### Action item:
Please output exactly the lines of the material from the first through the line containing "Zone volume 0.6544 Å⁻³.", and nothing more.

### Extracted records:
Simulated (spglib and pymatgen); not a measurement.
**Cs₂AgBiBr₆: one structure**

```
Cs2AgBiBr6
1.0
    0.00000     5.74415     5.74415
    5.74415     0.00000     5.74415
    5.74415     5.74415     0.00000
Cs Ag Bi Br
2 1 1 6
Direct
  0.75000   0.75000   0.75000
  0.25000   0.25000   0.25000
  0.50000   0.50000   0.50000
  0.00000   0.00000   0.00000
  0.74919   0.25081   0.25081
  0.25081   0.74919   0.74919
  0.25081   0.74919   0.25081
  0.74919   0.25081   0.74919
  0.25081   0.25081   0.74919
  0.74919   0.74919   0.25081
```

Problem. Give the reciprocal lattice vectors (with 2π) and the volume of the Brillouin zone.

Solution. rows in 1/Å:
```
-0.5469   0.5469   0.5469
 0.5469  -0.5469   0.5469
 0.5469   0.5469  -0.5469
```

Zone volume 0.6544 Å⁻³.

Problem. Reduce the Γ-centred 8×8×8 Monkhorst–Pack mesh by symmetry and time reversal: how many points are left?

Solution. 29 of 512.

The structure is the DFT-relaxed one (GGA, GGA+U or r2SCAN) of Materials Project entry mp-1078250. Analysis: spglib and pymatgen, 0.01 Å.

### Task output:
Simulated (spglib and pymatgen); not a measurement.
**Cs₂AgBiBr₆: one structure**

```
Cs2AgBiBr6
1.0
    0.00000     5.74415     5.74415
    5.74415     0.00000     5.74415
    5.74415     5.74415     0.00000
Cs Ag Bi Br
2 1 1 6
Direct
  0.75000   0.75000   0.75000
  0.25000   0.25000   0.25000
  0.50000   0.50000   0.50000
  0.00000   0.00000   0.00000
  0.74919   0.25081   0.25081
  0.25081   0.74919   0.74919
  0.25081   0.74919   0.25081
  0.74919   0.25081   0.74919
  0.25081   0.25081   0.74919
  0.74919   0.74919   0.25081
```

Problem. Give the reciprocal lattice vectors (with 2π) and the volume of the Brillouin zone.

Solution. rows in 1/Å:
```
-0.5469   0.5469   0.5469
 0.5469  -0.5469   0.5469
 0.5469   0.5469  -0.5469
```

Zone volume 0.6544 Å⁻³.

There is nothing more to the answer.